-- Opening Marker --
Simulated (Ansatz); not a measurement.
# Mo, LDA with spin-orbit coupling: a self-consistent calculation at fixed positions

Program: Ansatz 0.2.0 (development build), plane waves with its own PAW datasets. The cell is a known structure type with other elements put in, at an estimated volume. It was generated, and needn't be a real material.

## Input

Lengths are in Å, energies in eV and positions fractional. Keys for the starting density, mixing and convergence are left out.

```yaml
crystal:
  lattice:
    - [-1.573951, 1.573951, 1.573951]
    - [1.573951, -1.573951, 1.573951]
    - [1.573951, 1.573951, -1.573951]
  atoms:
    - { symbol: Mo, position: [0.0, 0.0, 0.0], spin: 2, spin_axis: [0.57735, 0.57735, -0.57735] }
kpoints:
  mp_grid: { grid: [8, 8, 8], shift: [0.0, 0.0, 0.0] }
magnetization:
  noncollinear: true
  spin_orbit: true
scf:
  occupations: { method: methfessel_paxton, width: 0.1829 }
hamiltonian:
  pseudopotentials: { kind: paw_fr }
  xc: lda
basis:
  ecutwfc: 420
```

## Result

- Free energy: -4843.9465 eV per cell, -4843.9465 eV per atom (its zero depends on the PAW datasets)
-- Closing Marker --

[WORK REQUEST] Give the records again, exactly as they appear.

[TASK ANSWER]
Simulated (Ansatz); not a measurement.
# Mo, LDA with spin-orbit coupling: a self-consistent calculation at fixed positions

Program: Ansatz 0.2.0 (development build), plane waves with its own PAW datasets. The cell is a known structure type with other elements put in, at an estimated volume. It was generated, and needn't be a real material.

## Input

Lengths are in Å, energies in eV and positions fractional. Keys for the starting density, mixing and convergence are left out.

```yaml
crystal:
  lattice:
    - [-1.573951, 1.573951, 1.573951]
    - [1.573951, -1.573951, 1.573951]
    - [1.573951, 1.573951, -1.573951]
  atoms:
    - { symbol: Mo, position: [0.0, 0.0, 0.0], spin: 2, spin_axis: [0.57735, 0.57735, -0.57735] }
kpoints:
  mp_grid: { grid: [8, 8, 8], shift: [0.0, 0.0, 0.0] }
magnetization:
  noncollinear: true
  spin_orbit: true
scf:
  occupations: { method: methfessel_paxton, width: 0.1829 }
hamiltonian:
  pseudopotentials: { kind: paw_fr }
  xc: lda
basis:
  ecutwfc: 420
```

## Result

- Free energy: -4843.9465 eV per cell, -4843.9465 eV per atom (its zero depends on the PAW datasets)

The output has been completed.